──────────

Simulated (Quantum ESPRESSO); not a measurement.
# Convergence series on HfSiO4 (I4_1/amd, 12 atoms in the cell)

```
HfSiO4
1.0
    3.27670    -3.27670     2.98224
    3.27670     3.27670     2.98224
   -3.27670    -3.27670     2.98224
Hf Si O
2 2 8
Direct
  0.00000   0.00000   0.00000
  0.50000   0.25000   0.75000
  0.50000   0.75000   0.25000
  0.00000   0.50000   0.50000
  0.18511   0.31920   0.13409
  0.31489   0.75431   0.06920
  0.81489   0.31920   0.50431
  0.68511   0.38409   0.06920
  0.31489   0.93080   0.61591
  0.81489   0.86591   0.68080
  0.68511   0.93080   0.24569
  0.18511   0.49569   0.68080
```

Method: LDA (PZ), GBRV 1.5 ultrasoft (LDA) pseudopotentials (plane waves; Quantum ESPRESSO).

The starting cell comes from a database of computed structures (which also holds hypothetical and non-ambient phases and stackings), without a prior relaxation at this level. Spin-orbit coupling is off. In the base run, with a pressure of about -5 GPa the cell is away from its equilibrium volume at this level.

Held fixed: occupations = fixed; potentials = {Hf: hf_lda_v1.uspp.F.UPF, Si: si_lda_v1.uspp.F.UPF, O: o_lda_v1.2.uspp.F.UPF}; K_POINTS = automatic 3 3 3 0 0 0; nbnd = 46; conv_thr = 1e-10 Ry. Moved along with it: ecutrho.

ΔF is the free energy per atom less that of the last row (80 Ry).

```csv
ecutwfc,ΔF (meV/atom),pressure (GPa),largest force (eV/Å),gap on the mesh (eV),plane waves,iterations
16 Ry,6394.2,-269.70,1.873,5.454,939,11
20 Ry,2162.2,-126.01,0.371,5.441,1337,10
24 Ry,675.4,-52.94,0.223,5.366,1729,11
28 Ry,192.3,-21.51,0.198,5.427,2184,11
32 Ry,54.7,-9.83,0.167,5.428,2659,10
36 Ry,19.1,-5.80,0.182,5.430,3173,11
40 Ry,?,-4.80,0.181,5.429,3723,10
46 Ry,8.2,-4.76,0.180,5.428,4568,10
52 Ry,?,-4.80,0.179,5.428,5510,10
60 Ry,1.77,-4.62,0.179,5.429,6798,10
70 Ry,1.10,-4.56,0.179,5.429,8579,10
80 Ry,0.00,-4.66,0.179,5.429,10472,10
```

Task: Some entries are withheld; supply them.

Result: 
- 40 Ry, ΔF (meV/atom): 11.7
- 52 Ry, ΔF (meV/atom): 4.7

──────────

From the top of the material above, please transcribe each line exactly. Include the line with "Method: LDA (PZ), GBRV" and end there.

Simulated (Quantum ESPRESSO); not a measurement.
# Convergence series on HfSiO4 (I4_1/amd, 12 atoms in the cell)

```
HfSiO4
1.0
    3.27670    -3.27670     2.98224
    3.27670     3.27670     2.98224
   -3.27670    -3.27670     2.98224
Hf Si O
2 2 8
Direct
  0.00000   0.00000   0.00000
  0.50000   0.25000   0.75000
  0.50000   0.75000   0.25000
  0.00000   0.50000   0.50000
  0.18511   0.31920   0.13409
  0.31489   0.75431   0.06920
  0.81489   0.31920   0.50431
  0.68511   0.38409   0.06920
  0.31489   0.93080   0.61591
  0.81489   0.86591   0.68080
  0.68511   0.93080   0.24569
  0.18511   0.49569   0.68080
```

Method: LDA (PZ), GBRV 1.5 ultrasoft (LDA) pseudopotentials (plane waves; Quantum ESPRESSO).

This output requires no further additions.